> [RAW DATA]

*****

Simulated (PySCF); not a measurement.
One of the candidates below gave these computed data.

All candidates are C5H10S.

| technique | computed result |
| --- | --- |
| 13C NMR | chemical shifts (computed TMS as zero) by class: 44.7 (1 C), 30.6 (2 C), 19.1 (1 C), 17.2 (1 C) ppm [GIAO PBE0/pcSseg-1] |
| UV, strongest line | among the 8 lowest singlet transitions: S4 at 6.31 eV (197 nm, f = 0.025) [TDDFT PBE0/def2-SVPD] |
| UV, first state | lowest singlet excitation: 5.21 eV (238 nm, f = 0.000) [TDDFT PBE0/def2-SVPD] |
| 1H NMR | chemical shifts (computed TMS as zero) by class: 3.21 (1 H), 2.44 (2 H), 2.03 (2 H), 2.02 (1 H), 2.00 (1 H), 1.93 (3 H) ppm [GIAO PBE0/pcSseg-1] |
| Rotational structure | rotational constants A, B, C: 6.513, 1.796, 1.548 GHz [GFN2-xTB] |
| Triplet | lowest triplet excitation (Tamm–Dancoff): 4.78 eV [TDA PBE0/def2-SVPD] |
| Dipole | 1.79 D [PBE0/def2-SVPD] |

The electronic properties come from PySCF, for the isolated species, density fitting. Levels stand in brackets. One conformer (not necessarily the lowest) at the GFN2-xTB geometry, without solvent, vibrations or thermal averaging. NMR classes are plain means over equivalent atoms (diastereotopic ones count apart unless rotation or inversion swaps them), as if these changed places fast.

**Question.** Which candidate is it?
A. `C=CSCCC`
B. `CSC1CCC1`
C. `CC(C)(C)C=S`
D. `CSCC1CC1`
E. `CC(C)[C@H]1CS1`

*****

> [ACTIVITY]
Transcribe the records above from the line holding "computed result |" down to the line holding "[TDA PBE0/def2-SVPD] |", inclusive, without adding anything.

> [RESPONSE AREA]
| technique | computed result |
| --- | --- |
| 13C NMR | chemical shifts (computed TMS as zero) by class: 44.7 (1 C), 30.6 (2 C), 19.1 (1 C), 17.2 (1 C) ppm [GIAO PBE0/pcSseg-1] |
| UV, strongest line | among the 8 lowest singlet transitions: S4 at 6.31 eV (197 nm, f = 0.025) [TDDFT PBE0/def2-SVPD] |
| UV, first state | lowest singlet excitation: 5.21 eV (238 nm, f = 0.000) [TDDFT PBE0/def2-SVPD] |
| 1H NMR | chemical shifts (computed TMS as zero) by class: 3.21 (1 H), 2.44 (2 H), 2.03 (2 H), 2.02 (1 H), 2.00 (1 H), 1.93 (3 H) ppm [GIAO PBE0/pcSseg-1] |
| Rotational structure | rotational constants A, B, C: 6.513, 1.796, 1.548 GHz [GFN2-xTB] |
| Triplet | lowest triplet excitation (Tamm–Dancoff): 4.78 eV [TDA PBE0/def2-SVPD] |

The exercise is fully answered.